#### Dataset records
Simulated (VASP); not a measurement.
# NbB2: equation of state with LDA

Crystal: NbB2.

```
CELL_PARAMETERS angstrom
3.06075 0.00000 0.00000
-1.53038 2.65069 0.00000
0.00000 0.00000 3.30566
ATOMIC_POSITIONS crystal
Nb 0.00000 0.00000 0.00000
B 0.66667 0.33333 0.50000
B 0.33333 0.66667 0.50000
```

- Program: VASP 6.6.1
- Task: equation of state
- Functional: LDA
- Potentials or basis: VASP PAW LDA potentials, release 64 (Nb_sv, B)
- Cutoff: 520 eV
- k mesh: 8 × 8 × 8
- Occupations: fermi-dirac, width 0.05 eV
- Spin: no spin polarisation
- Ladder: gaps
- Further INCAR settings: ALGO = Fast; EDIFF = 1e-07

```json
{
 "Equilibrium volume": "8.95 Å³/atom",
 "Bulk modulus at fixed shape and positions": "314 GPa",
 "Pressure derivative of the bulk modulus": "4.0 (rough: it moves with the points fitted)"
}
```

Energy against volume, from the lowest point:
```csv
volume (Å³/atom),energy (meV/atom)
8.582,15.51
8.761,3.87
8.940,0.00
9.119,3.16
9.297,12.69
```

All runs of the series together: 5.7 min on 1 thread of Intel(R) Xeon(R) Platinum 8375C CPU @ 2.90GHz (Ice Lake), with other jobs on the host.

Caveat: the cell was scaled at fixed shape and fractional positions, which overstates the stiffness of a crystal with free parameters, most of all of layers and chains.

#### Work order
This exercise calls for an exact reproduction of the material.

#### Reply
Simulated (VASP); not a measurement.
# NbB2: equation of state with LDA

Crystal: NbB2.

```
CELL_PARAMETERS angstrom
3.06075 0.00000 0.00000
-1.53038 2.65069 0.00000
0.00000 0.00000 3.30566
ATOMIC_POSITIONS crystal
Nb 0.00000 0.00000 0.00000
B 0.66667 0.33333 0.50000
B 0.33333 0.66667 0.50000
```

- Program: VASP 6.6.1
- Task: equation of state
- Functional: LDA
- Potentials or basis: VASP PAW LDA potentials, release 64 (Nb_sv, B)
- Cutoff: 520 eV
- k mesh: 8 × 8 × 8
- Occupations: fermi-dirac, width 0.05 eV
- Spin: no spin polarisation
- Ladder: gaps
- Further INCAR settings: ALGO = Fast; EDIFF = 1e-07

```json
{
 "Equilibrium volume": "8.95 Å³/atom",
 "Bulk modulus at fixed shape and positions": "314 GPa",
 "Pressure derivative of the bulk modulus": "4.0 (rough: it moves with the points fitted)"
}
```

Energy against volume, from the lowest point:
```csv
volume (Å³/atom),energy (meV/atom)
8.582,15.51
8.761,3.87
8.940,0.00
9.119,3.16
9.297,12.69
```

All runs of the series together: 5.7 min on 1 thread of Intel(R) Xeon(R) Platinum 8375C CPU @ 2.90GHz (Ice Lake), with other jobs on the host.

Caveat: the cell was scaled at fixed shape and fractional positions, which overstates the stiffness of a crystal with free parameters, most of all of layers and chains.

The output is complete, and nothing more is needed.